• **Requirement**:
The records follow. Copy each one exactly.

• **Source information**:
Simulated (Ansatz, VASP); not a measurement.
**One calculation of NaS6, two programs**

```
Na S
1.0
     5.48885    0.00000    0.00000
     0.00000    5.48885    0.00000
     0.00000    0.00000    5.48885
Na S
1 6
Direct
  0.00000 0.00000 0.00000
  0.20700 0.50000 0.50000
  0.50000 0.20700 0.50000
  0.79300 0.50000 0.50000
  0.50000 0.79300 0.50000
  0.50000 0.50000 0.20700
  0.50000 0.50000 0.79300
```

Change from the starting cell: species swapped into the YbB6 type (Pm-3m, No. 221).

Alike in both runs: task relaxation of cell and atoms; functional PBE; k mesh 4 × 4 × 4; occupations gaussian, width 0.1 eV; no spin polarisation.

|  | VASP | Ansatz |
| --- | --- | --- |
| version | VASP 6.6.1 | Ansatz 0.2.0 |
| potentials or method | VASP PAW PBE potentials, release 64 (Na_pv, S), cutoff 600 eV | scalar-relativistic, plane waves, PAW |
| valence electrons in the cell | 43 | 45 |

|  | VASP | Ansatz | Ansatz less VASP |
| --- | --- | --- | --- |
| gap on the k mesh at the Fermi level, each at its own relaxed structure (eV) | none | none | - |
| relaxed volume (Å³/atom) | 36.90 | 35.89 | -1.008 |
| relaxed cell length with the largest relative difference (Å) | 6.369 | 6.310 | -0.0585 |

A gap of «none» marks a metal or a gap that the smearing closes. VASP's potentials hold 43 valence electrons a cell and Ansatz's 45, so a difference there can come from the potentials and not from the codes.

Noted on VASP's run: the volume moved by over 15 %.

• **Task solution**:
Simulated (Ansatz, VASP); not a measurement.
**One calculation of NaS6, two programs**

```
Na S
1.0
     5.48885    0.00000    0.00000
     0.00000    5.48885    0.00000
     0.00000    0.00000    5.48885
Na S
1 6
Direct
  0.00000 0.00000 0.00000
  0.20700 0.50000 0.50000
  0.50000 0.20700 0.50000
  0.79300 0.50000 0.50000
  0.50000 0.79300 0.50000
  0.50000 0.50000 0.20700
  0.50000 0.50000 0.79300
```

Change from the starting cell: species swapped into the YbB6 type (Pm-3m, No. 221).

Alike in both runs: task relaxation of cell and atoms; functional PBE; k mesh 4 × 4 × 4; occupations gaussian, width 0.1 eV; no spin polarisation.

|  | VASP | Ansatz |
| --- | --- | --- |
| version | VASP 6.6.1 | Ansatz 0.2.0 |
| potentials or method | VASP PAW PBE potentials, release 64 (Na_pv, S), cutoff 600 eV | scalar-relativistic, plane waves, PAW |
| valence electrons in the cell | 43 | 45 |

|  | VASP | Ansatz | Ansatz less VASP |
| --- | --- | --- | --- |
| gap on the k mesh at the Fermi level, each at its own relaxed structure (eV) | none | none | - |
| relaxed volume (Å³/atom) | 36.90 | 35.89 | -1.008 |
| relaxed cell length with the largest relative difference (Å) | 6.369 | 6.310 | -0.0585 |

A gap of «none» marks a metal or a gap that the smearing closes. VASP's potentials hold 43 valence electrons a cell and Ansatz's 45, so a difference there can come from the potentials and not from the codes.

Noted on VASP's run: the volume moved by over 15 %.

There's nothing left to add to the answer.